**Work instruction**
Repeat the full listing, word for word.

--------------------

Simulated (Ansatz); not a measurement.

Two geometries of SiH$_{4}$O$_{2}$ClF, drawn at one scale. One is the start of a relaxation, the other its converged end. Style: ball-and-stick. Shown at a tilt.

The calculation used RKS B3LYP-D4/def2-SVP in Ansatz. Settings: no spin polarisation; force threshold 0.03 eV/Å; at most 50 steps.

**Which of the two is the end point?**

--------------------

**Worked solution**
Simulated (Ansatz); not a measurement.

Two geometries of SiH$_{4}$O$_{2}$ClF, drawn at one scale. One is the start of a relaxation, the other its converged end. Style: ball-and-stick. Shown at a tilt.

The calculation used RKS B3LYP-D4/def2-SVP in Ansatz. Settings: no spin polarisation; force threshold 0.03 eV/Å; at most 50 steps.

**Which of the two is the end point?**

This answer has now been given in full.